▶ [WORK ITEM]
Copy down all of the data underneath, exactly as shown.

▶ [PROVIDED DATA]
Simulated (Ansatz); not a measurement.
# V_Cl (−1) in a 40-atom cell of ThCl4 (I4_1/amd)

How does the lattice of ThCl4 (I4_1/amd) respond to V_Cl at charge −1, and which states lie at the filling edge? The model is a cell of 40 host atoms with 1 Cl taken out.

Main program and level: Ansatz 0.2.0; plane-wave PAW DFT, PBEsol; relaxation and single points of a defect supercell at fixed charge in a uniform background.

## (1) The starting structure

▶ [RESULT]
Simulated (Ansatz); not a measurement.
# V_Cl (−1) in a 40-atom cell of ThCl4 (I4_1/amd)

How does the lattice of ThCl4 (I4_1/amd) respond to V_Cl at charge −1, and which states lie at the filling edge? The model is a cell of 40 host atoms with 1 Cl taken out.

Main program and level: Ansatz 0.2.0; plane-wave PAW DFT, PBEsol; relaxation and single points of a defect supercell at fixed charge in a uniform background.

## (1) The starting structure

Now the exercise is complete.